- Exercise data
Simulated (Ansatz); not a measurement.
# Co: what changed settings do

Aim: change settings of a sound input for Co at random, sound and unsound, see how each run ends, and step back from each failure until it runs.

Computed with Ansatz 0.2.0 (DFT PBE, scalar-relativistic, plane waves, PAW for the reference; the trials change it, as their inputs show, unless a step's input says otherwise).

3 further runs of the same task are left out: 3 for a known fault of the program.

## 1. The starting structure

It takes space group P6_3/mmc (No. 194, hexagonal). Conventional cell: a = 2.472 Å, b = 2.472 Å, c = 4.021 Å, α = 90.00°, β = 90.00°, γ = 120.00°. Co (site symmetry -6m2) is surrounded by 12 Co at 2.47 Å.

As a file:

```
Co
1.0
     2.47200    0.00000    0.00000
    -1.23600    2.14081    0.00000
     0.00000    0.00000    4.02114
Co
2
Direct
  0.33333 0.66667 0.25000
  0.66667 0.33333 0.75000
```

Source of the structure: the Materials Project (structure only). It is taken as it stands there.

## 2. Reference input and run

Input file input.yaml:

- Exercise
Restate the data exactly, keeping every line intact.

- Written solution
Simulated (Ansatz); not a measurement.
# Co: what changed settings do

Aim: change settings of a sound input for Co at random, sound and unsound, see how each run ends, and step back from each failure until it runs.

Computed with Ansatz 0.2.0 (DFT PBE, scalar-relativistic, plane waves, PAW for the reference; the trials change it, as their inputs show, unless a step's input says otherwise).

3 further runs of the same task are left out: 3 for a known fault of the program.

## 1. The starting structure

It takes space group P6_3/mmc (No. 194, hexagonal). Conventional cell: a = 2.472 Å, b = 2.472 Å, c = 4.021 Å, α = 90.00°, β = 90.00°, γ = 120.00°. Co (site symmetry -6m2) is surrounded by 12 Co at 2.47 Å.

As a file:

```
Co
1.0
     2.47200    0.00000    0.00000
    -1.23600    2.14081    0.00000
     0.00000    0.00000    4.02114
Co
2
Direct
  0.33333 0.66667 0.25000
  0.66667 0.33333 0.75000
```

Source of the structure: the Materials Project (structure only). It is taken as it stands there.

## 2. Reference input and run

Input file input.yaml:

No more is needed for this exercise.